Segment Open

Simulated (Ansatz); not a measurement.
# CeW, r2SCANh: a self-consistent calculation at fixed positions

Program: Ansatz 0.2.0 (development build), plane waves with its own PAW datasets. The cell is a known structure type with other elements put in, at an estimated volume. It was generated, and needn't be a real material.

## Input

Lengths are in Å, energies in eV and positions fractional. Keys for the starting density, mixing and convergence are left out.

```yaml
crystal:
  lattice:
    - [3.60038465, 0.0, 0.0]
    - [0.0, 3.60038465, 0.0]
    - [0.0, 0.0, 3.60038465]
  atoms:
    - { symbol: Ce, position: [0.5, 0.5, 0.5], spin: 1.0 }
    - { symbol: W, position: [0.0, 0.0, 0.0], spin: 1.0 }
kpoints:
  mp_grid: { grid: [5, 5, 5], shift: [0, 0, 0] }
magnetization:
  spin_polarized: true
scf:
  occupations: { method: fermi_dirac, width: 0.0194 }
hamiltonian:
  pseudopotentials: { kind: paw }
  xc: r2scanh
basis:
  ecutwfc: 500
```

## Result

Segment Closed

Requirement:
Transcribe only the lines from the beginning of the entries to the line with "# CeW, r2SCANh: a", inclusive, exactly as written.

Worked solution:
Simulated (Ansatz); not a measurement.
# CeW, r2SCANh: a self-consistent calculation at fixed positions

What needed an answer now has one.